→ Work item:
Please retype all the records below exactly as they read.

[Excerpted data]

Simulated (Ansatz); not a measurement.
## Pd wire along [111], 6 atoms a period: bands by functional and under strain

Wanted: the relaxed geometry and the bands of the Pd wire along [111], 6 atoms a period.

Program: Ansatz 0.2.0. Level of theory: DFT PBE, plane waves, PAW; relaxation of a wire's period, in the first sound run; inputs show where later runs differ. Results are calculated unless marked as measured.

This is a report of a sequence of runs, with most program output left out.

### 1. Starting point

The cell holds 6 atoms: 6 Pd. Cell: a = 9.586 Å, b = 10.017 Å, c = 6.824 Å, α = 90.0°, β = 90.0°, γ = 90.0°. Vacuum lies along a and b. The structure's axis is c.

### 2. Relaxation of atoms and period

[/Excerpted data]

→ Written response:
Simulated (Ansatz); not a measurement.
## Pd wire along [111], 6 atoms a period: bands by functional and under strain

Wanted: the relaxed geometry and the bands of the Pd wire along [111], 6 atoms a period.

Program: Ansatz 0.2.0. Level of theory: DFT PBE, plane waves, PAW; relaxation of a wire's period, in the first sound run; inputs show where later runs differ. Results are calculated unless marked as measured.

This is a report of a sequence of runs, with most program output left out.

### 1. Starting point

The cell holds 6 atoms: 6 Pd. Cell: a = 9.586 Å, b = 10.017 Å, c = 6.824 Å, α = 90.0°, β = 90.0°, γ = 90.0°. Vacuum lies along a and b. The structure's axis is c.

### 2. Relaxation of atoms and period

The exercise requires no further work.